- LISTED ENTRIES:
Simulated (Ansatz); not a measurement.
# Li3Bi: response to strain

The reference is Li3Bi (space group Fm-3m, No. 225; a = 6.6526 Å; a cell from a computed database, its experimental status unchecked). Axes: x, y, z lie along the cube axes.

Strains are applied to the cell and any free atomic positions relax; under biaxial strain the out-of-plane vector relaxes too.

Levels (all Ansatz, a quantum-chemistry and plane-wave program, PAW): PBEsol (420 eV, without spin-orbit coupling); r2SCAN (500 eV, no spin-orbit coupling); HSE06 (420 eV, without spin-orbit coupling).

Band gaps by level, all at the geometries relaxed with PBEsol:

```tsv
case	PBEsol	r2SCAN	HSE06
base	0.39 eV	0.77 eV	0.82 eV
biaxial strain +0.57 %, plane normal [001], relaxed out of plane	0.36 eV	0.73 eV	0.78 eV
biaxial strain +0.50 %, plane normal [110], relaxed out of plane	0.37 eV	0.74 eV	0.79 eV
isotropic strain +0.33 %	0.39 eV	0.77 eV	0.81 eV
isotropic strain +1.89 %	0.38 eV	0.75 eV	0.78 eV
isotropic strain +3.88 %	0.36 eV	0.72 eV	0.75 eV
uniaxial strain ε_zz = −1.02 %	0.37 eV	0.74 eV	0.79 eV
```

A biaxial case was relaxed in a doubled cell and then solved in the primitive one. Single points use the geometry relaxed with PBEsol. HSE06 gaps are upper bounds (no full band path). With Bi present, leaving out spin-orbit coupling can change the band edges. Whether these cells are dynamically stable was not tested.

- TASK ITEM: Transcribe each line of the listing above precisely as it appears.

- REPLY:
Simulated (Ansatz); not a measurement.
# Li3Bi: response to strain

The reference is Li3Bi (space group Fm-3m, No. 225; a = 6.6526 Å; a cell from a computed database, its experimental status unchecked). Axes: x, y, z lie along the cube axes.

Strains are applied to the cell and any free atomic positions relax; under biaxial strain the out-of-plane vector relaxes too.

Levels (all Ansatz, a quantum-chemistry and plane-wave program, PAW): PBEsol (420 eV, without spin-orbit coupling); r2SCAN (500 eV, no spin-orbit coupling); HSE06 (420 eV, without spin-orbit coupling).

Band gaps by level, all at the geometries relaxed with PBEsol:

```tsv
case	PBEsol	r2SCAN	HSE06
base	0.39 eV	0.77 eV	0.82 eV
biaxial strain +0.57 %, plane normal [001], relaxed out of plane	0.36 eV	0.73 eV	0.78 eV
biaxial strain +0.50 %, plane normal [110], relaxed out of plane	0.37 eV	0.74 eV	0.79 eV
isotropic strain +0.33 %	0.39 eV	0.77 eV	0.81 eV
isotropic strain +1.89 %	0.38 eV	0.75 eV	0.78 eV
isotropic strain +3.88 %	0.36 eV	0.72 eV	0.75 eV
uniaxial strain ε_zz = −1.02 %	0.37 eV	0.74 eV	0.79 eV
```

A biaxial case was relaxed in a doubled cell and then solved in the primitive one. Single points use the geometry relaxed with PBEsol. HSE06 gaps are upper bounds (no full band path). With Bi present, leaving out spin-orbit coupling can change the band edges. Whether these cells are dynamically stable was not tested.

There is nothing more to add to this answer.